:: Requirement ::
The output is the lines below from the one with "5.779 | 0.001 |" through the one with "5.181 | -0.001 |", both included, printed exactly and with no other line.

▼

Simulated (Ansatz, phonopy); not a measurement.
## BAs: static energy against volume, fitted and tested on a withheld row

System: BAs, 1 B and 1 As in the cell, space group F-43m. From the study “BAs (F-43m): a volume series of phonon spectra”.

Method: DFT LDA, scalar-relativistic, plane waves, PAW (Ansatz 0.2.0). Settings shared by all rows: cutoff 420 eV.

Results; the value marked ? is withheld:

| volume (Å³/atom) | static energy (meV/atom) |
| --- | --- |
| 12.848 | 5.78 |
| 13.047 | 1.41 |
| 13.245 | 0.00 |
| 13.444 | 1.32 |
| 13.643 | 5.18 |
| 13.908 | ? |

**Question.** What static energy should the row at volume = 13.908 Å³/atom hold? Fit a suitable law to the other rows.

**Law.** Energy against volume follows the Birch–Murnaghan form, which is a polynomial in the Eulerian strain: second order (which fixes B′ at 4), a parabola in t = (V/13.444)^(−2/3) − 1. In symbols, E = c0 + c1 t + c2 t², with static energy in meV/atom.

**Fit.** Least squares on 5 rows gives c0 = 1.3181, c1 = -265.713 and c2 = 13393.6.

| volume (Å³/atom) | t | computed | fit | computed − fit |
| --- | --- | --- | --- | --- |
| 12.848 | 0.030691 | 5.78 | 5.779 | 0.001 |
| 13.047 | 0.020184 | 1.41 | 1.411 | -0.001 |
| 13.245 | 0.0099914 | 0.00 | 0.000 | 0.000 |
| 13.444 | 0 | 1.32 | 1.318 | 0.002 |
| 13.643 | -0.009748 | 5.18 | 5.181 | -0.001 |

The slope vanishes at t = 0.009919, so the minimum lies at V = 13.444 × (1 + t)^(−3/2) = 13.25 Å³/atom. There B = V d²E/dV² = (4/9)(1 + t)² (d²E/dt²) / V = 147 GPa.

▲

:: Your response ::
| 12.848 | 0.030691 | 5.78 | 5.779 | 0.001 |
| 13.047 | 0.020184 | 1.41 | 1.411 | -0.001 |
| 13.245 | 0.0099914 | 0.00 | 0.000 | 0.000 |
| 13.444 | 0 | 1.32 | 1.318 | 0.002 |
| 13.643 | -0.009748 | 5.18 | 5.181 | -0.001 |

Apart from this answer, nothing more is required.